▶ _DATA FOR REVIEW_
=== Section Start ===
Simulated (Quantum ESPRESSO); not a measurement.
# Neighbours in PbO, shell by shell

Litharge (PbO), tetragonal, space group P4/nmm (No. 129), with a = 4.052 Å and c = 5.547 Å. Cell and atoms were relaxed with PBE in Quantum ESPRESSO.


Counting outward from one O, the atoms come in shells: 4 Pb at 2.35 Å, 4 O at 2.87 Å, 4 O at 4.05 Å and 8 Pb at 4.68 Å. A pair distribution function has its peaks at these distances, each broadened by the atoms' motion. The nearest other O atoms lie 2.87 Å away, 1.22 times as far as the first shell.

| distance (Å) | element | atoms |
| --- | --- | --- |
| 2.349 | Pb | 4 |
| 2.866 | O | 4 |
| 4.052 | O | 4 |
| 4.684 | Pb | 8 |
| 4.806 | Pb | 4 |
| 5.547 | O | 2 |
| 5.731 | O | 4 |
=== Section End ===

▶ _REQUIRED ACTION_
Retype the entries above exactly, but only from the line containing "4.684 | Pb | 8 |" through the line containing "5.547 | O | 2 |", both included.

▶ _WRITTEN REPLY_
| 4.684 | Pb | 8 |
| 4.806 | Pb | 4 |
| 5.547 | O | 2 |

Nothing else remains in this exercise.